Assigned task: Stop after the line containing "A grid of calculations"; retype every line of the data before it exactly, starting from the first.

Data provided:
***
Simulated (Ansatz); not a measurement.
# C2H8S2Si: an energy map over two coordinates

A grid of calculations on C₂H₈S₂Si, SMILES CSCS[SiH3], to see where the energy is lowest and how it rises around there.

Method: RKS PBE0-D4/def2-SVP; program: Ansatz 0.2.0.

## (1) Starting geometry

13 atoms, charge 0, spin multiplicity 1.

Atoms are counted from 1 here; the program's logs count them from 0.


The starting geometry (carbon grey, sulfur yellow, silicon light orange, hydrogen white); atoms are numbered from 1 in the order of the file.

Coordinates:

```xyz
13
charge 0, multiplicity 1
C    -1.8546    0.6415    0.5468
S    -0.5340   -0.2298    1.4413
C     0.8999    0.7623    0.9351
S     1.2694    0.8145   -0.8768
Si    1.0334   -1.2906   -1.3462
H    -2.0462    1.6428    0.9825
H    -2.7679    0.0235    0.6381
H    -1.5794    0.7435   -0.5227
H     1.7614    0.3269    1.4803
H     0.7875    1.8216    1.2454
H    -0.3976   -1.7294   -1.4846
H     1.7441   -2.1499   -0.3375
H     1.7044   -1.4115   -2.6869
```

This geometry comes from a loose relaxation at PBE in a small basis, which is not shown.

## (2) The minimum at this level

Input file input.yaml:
***

Exercise output:
Simulated (Ansatz); not a measurement.
# C2H8S2Si: an energy map over two coordinates

A grid of calculations on C₂H₈S₂Si, SMILES CSCS[SiH3], to see where the energy is lowest and how it rises around there.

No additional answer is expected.